⁂

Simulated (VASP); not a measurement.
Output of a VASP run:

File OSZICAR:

⁂

▶ _Work request_
Return every line of the listing, word for word.

▶ _Response_
Simulated (VASP); not a measurement.
Output of a VASP run:

File OSZICAR:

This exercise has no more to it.